> Action item
The material below must be output exactly, line for line.

> Provided material
============================================================
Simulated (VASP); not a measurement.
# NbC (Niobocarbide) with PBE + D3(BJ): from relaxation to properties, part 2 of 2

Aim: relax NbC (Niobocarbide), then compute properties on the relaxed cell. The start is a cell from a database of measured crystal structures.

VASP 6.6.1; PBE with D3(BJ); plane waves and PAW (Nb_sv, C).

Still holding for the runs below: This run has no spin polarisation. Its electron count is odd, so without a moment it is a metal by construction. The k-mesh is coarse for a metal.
============================================================

> Written response
Simulated (VASP); not a measurement.
# NbC (Niobocarbide) with PBE + D3(BJ): from relaxation to properties, part 2 of 2

Aim: relax NbC (Niobocarbide), then compute properties on the relaxed cell. The start is a cell from a database of measured crystal structures.

VASP 6.6.1; PBE with D3(BJ); plane waves and PAW (Nb_sv, C).

Still holding for the runs below: This run has no spin polarisation. Its electron count is odd, so without a moment it is a metal by construction. The k-mesh is coarse for a metal.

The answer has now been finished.